** WORK REQUEST **
Repeat exactly, and only, the lines of the entries below from the one with "(uncorrected): -0.471 eV/atom" through the one with "gap: none (metal)", both ends included.

** SOURCE DATA **
-- -- --

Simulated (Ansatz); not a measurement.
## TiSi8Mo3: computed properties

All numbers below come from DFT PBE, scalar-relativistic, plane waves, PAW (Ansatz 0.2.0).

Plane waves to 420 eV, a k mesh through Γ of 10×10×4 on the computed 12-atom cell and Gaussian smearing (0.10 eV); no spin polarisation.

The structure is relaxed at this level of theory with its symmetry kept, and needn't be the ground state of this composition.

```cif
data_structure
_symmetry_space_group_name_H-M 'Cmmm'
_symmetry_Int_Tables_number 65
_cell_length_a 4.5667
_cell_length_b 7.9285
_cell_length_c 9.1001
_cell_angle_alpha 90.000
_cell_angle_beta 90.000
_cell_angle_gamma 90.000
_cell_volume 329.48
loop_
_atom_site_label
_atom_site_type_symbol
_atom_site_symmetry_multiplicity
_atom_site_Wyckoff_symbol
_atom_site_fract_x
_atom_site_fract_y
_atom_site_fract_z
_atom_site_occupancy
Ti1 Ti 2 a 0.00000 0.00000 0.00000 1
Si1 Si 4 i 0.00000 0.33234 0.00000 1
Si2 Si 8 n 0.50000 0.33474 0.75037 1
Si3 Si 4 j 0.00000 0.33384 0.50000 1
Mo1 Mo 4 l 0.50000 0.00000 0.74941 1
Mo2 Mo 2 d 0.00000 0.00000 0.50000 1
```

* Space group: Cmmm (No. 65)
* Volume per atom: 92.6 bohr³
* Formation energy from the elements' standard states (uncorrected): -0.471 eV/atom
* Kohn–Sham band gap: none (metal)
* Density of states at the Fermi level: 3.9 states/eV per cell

-- -- --

** RESPONSE AREA **
* Formation energy from the elements' standard states (uncorrected): -0.471 eV/atom
* Kohn–Sham band gap: none (metal)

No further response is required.